================

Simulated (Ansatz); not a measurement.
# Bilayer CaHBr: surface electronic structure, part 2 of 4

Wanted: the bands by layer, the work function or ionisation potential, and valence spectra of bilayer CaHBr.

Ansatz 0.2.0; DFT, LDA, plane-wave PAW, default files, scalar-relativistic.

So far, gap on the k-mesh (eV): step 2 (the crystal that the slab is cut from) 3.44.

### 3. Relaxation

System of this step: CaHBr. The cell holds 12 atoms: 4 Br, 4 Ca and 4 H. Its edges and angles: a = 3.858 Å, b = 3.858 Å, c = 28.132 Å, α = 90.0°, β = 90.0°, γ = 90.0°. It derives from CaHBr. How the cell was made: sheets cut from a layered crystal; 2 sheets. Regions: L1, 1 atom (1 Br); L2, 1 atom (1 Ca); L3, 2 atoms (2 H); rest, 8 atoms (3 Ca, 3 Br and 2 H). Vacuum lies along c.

================

**ACTION ITEM:** Give back the data above, repeating every record exactly.

**TASK SOLUTION:**
Simulated (Ansatz); not a measurement.
# Bilayer CaHBr: surface electronic structure, part 2 of 4

Wanted: the bands by layer, the work function or ionisation potential, and valence spectra of bilayer CaHBr.

Ansatz 0.2.0; DFT, LDA, plane-wave PAW, default files, scalar-relativistic.

So far, gap on the k-mesh (eV): step 2 (the crystal that the slab is cut from) 3.44.

### 3. Relaxation

System of this step: CaHBr. The cell holds 12 atoms: 4 Br, 4 Ca and 4 H. Its edges and angles: a = 3.858 Å, b = 3.858 Å, c = 28.132 Å, α = 90.0°, β = 90.0°, γ = 90.0°. It derives from CaHBr. How the cell was made: sheets cut from a layered crystal; 2 sheets. Regions: L1, 1 atom (1 Br); L2, 1 atom (1 Ca); L3, 2 atoms (2 H); rest, 8 atoms (3 Ca, 3 Br and 2 H). Vacuum lies along c.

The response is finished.